Data extract:
- - - - - - -
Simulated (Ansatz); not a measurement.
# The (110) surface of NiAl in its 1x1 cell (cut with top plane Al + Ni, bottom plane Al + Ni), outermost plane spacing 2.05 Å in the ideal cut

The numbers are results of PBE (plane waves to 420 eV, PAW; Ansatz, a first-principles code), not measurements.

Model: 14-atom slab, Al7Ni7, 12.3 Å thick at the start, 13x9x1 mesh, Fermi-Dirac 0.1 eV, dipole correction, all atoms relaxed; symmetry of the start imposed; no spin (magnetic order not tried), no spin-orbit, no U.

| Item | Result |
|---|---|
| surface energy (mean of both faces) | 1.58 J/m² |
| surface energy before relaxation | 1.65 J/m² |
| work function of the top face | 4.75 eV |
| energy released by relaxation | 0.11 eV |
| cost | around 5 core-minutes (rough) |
- - - - - - -

Work request: Output, please, only the lines running from the start of the entries through the line that contains "Model: 14-atom slab, Al7Ni7, 12.3", including both of those lines.

Your response:
Simulated (Ansatz); not a measurement.
# The (110) surface of NiAl in its 1x1 cell (cut with top plane Al + Ni, bottom plane Al + Ni), outermost plane spacing 2.05 Å in the ideal cut

The numbers are results of PBE (plane waves to 420 eV, PAW; Ansatz, a first-principles code), not measurements.

Model: 14-atom slab, Al7Ni7, 12.3 Å thick at the start, 13x9x1 mesh, Fermi-Dirac 0.1 eV, dipole correction, all atoms relaxed; symmetry of the start imposed; no spin (magnetic order not tried), no spin-orbit, no U.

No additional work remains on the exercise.